**EXTRACTED INFORMATION**.
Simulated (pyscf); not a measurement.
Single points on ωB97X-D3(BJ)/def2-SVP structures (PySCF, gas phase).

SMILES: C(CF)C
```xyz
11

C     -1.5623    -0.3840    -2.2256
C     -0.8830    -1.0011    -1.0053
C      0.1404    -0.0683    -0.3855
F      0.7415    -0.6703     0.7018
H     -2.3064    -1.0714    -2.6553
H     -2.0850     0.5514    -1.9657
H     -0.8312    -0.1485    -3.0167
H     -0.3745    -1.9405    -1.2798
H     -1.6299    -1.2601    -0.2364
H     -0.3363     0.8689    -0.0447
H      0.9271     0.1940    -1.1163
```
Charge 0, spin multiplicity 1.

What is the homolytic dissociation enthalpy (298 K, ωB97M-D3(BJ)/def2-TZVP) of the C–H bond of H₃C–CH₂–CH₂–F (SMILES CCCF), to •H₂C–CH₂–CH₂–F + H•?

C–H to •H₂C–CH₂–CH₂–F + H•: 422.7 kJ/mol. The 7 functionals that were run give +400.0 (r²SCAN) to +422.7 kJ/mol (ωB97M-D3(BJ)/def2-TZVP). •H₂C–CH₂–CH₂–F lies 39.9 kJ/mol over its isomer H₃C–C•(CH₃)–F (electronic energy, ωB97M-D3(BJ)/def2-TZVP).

**ASSIGNED TASK**. Begin with the first line of the listing and copy exactly through the line that contains "What is the", please, keeping both ends and leaving out everything after.

**WORKED SOLUTION**.
Simulated (pyscf); not a measurement.
Single points on ωB97X-D3(BJ)/def2-SVP structures (PySCF, gas phase).

SMILES: C(CF)C
```xyz
11

C     -1.5623    -0.3840    -2.2256
C     -0.8830    -1.0011    -1.0053
C      0.1404    -0.0683    -0.3855
F      0.7415    -0.6703     0.7018
H     -2.3064    -1.0714    -2.6553
H     -2.0850     0.5514    -1.9657
H     -0.8312    -0.1485    -3.0167
H     -0.3745    -1.9405    -1.2798
H     -1.6299    -1.2601    -0.2364
H     -0.3363     0.8689    -0.0447
H      0.9271     0.1940    -1.1163
```
Charge 0, spin multiplicity 1.

What is the homolytic dissociation enthalpy (298 K, ωB97M-D3(BJ)/def2-TZVP) of the C–H bond of H₃C–CH₂–CH₂–F (SMILES CCCF), to •H₂C–CH₂–CH₂–F + H•?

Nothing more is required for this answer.